* [Assigned task]:
Repeat the material in full. Keep every line exactly as it is.

*** Block opens ***
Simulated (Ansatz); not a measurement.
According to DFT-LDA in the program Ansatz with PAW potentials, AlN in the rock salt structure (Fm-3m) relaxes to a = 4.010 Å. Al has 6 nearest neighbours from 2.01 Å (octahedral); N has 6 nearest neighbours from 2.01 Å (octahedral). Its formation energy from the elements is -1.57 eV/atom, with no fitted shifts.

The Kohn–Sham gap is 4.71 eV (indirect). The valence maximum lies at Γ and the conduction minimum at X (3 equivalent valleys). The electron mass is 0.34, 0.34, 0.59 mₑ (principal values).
*** Block closes ***

* [Response]:
Simulated (Ansatz); not a measurement.
According to DFT-LDA in the program Ansatz with PAW potentials, AlN in the rock salt structure (Fm-3m) relaxes to a = 4.010 Å. Al has 6 nearest neighbours from 2.01 Å (octahedral); N has 6 nearest neighbours from 2.01 Å (octahedral). Its formation energy from the elements is -1.57 eV/atom, with no fitted shifts.

The Kohn–Sham gap is 4.71 eV (indirect). The valence maximum lies at Γ and the conduction minimum at X (3 equivalent valleys). The electron mass is 0.34, 0.34, 0.59 mₑ (principal values).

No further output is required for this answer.